Assignment: Exactly as they appear, output all of the entries.

Supplied entries:
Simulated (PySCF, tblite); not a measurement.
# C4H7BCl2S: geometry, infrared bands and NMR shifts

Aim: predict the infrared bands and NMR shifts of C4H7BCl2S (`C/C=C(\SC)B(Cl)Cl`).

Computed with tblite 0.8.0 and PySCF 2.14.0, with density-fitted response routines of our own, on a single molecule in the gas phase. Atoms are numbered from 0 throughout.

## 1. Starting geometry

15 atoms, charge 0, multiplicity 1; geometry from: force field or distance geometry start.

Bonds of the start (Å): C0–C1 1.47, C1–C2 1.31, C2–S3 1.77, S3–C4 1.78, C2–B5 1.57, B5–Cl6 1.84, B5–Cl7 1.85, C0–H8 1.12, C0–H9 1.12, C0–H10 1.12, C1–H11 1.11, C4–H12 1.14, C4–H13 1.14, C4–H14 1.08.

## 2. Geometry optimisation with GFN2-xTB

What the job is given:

Response box:
Simulated (PySCF, tblite); not a measurement.
# C4H7BCl2S: geometry, infrared bands and NMR shifts

Aim: predict the infrared bands and NMR shifts of C4H7BCl2S (`C/C=C(\SC)B(Cl)Cl`).

Computed with tblite 0.8.0 and PySCF 2.14.0, with density-fitted response routines of our own, on a single molecule in the gas phase. Atoms are numbered from 0 throughout.

## 1. Starting geometry

15 atoms, charge 0, multiplicity 1; geometry from: force field or distance geometry start.

Bonds of the start (Å): C0–C1 1.47, C1–C2 1.31, C2–S3 1.77, S3–C4 1.78, C2–B5 1.57, B5–Cl6 1.84, B5–Cl7 1.85, C0–H8 1.12, C0–H9 1.12, C0–H10 1.12, C1–H11 1.11, C4–H12 1.14, C4–H13 1.14, C4–H14 1.08.

## 2. Geometry optimisation with GFN2-xTB

What the job is given:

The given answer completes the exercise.